# Source information
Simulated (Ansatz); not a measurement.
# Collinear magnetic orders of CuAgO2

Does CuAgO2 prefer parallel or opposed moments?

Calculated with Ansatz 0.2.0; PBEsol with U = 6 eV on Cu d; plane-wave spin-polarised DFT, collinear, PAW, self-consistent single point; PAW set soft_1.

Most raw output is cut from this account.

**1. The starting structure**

# Brief
Could you retype all of the entries, leaving every character unchanged?

# Answer area
Simulated (Ansatz); not a measurement.
# Collinear magnetic orders of CuAgO2

Does CuAgO2 prefer parallel or opposed moments?

Calculated with Ansatz 0.2.0; PBEsol with U = 6 eV on Cu d; plane-wave spin-polarised DFT, collinear, PAW, self-consistent single point; PAW set soft_1.

Most raw output is cut from this account.

**1. The starting structure**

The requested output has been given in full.